WORK TASK → Repeat the entries below exactly, missing none.

DATA LISTING →
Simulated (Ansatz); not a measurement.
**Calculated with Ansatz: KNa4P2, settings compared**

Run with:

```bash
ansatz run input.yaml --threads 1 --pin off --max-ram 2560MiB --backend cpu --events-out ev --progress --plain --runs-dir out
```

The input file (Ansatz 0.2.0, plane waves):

TASK OUTPUT →
Simulated (Ansatz); not a measurement.
**Calculated with Ansatz: KNa4P2, settings compared**

Run with:

```bash
ansatz run input.yaml --threads 1 --pin off --max-ram 2560MiB --backend cpu --events-out ev --progress --plain --runs-dir out
```

The input file (Ansatz 0.2.0, plane waves):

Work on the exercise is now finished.